■ **DATASET**:
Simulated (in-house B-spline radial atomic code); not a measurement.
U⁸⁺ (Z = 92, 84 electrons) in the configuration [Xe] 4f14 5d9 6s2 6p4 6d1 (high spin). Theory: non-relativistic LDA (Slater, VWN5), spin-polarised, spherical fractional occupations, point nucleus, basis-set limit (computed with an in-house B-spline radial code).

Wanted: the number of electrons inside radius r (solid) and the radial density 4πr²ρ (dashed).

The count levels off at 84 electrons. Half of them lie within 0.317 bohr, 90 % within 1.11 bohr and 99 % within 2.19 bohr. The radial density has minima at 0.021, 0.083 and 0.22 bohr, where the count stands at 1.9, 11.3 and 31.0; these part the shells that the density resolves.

■ **ACTION ITEM**: Repeat all of the records above exactly as they appear.

■ **REPLY**:
Simulated (in-house B-spline radial atomic code); not a measurement.
U⁸⁺ (Z = 92, 84 electrons) in the configuration [Xe] 4f14 5d9 6s2 6p4 6d1 (high spin). Theory: non-relativistic LDA (Slater, VWN5), spin-polarised, spherical fractional occupations, point nucleus, basis-set limit (computed with an in-house B-spline radial code).

Wanted: the number of electrons inside radius r (solid) and the radial density 4πr²ρ (dashed).

The count levels off at 84 electrons. Half of them lie within 0.317 bohr, 90 % within 1.11 bohr and 99 % within 2.19 bohr. The radial density has minima at 0.021, 0.083 and 0.22 bohr, where the count stands at 1.9, 11.3 and 31.0; these part the shells that the density resolves.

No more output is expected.